Work order: Look below for the line that has "show it best?". Set down the lines from there through the line that has "Project each element's", exactly as written.

Information shown:
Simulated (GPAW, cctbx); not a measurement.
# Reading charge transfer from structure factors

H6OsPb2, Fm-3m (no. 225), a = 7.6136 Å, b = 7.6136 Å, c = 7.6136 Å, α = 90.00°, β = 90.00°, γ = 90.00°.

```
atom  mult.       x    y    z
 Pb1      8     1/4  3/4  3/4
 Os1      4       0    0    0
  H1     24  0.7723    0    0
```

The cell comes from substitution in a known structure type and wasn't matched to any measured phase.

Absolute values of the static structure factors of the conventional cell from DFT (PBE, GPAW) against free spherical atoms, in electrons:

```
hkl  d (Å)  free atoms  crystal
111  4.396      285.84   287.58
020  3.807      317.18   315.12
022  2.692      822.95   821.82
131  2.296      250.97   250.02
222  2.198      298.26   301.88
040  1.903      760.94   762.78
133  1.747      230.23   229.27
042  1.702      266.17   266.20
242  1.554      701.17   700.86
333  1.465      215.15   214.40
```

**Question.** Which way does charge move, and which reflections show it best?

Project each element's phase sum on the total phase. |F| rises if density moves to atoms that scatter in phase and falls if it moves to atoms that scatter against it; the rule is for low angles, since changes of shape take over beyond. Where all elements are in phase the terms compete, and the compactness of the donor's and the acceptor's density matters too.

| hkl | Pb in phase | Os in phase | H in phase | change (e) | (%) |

Exercise answer:
**Question.** Which way does charge move, and which reflections show it best?

Project each element's phase sum on the total phase. |F| rises if density moves to atoms that scatter in phase and falls if it moves to atoms that scatter against it; the rule is for low angles, since changes of shape take over beyond. Where all elements are in phase the terms compete, and the compactness of the donor's and the acceptor's density matters too.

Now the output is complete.